> [ACTION ITEM]: Each line of the listing below must be retyped as given.

> [EXERCISE DATA]:
____________________
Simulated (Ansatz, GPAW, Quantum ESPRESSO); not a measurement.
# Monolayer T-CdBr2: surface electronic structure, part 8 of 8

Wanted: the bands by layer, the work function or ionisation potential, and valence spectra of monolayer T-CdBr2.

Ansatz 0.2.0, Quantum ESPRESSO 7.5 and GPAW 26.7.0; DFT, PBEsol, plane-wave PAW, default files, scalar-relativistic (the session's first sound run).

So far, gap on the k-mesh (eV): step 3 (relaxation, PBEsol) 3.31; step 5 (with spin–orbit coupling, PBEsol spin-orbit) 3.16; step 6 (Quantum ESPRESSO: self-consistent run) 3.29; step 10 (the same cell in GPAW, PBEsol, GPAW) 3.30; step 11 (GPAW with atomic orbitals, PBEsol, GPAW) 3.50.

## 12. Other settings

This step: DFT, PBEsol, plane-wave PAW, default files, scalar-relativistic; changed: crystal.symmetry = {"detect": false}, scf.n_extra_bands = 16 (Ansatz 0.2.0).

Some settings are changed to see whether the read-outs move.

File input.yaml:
____________________

> [ANSWER AREA]:
Simulated (Ansatz, GPAW, Quantum ESPRESSO); not a measurement.
# Monolayer T-CdBr2: surface electronic structure, part 8 of 8

Wanted: the bands by layer, the work function or ionisation potential, and valence spectra of monolayer T-CdBr2.

Ansatz 0.2.0, Quantum ESPRESSO 7.5 and GPAW 26.7.0; DFT, PBEsol, plane-wave PAW, default files, scalar-relativistic (the session's first sound run).

So far, gap on the k-mesh (eV): step 3 (relaxation, PBEsol) 3.31; step 5 (with spin–orbit coupling, PBEsol spin-orbit) 3.16; step 6 (Quantum ESPRESSO: self-consistent run) 3.29; step 10 (the same cell in GPAW, PBEsol, GPAW) 3.30; step 11 (GPAW with atomic orbitals, PBEsol, GPAW) 3.50.

## 12. Other settings

This step: DFT, PBEsol, plane-wave PAW, default files, scalar-relativistic; changed: crystal.symmetry = {"detect": false}, scf.n_extra_bands = 16 (Ansatz 0.2.0).

Some settings are changed to see whether the read-outs move.

File input.yaml:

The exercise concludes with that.